* [WORK REQUEST]: Every record, from the first line to the last, needs to be given again exactly.

···

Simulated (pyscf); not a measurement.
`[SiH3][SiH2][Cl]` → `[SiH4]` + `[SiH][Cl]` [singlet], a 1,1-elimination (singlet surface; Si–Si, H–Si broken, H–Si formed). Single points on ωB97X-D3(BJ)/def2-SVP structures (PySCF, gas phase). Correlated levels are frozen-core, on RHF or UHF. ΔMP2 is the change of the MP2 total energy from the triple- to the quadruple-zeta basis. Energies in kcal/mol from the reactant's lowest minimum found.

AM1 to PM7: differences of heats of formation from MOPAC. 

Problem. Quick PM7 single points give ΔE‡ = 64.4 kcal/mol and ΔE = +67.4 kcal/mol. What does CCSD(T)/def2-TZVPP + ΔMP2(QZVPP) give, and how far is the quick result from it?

···

* [TASK RESPONSE]:
Simulated (pyscf); not a measurement.
`[SiH3][SiH2][Cl]` → `[SiH4]` + `[SiH][Cl]` [singlet], a 1,1-elimination (singlet surface; Si–Si, H–Si broken, H–Si formed). Single points on ωB97X-D3(BJ)/def2-SVP structures (PySCF, gas phase). Correlated levels are frozen-core, on RHF or UHF. ΔMP2 is the change of the MP2 total energy from the triple- to the quadruple-zeta basis. Energies in kcal/mol from the reactant's lowest minimum found.

AM1 to PM7: differences of heats of formation from MOPAC. 

Problem. Quick PM7 single points give ΔE‡ = 64.4 kcal/mol and ΔE = +67.4 kcal/mol. What does CCSD(T)/def2-TZVPP + ΔMP2(QZVPP) give, and how far is the quick result from it?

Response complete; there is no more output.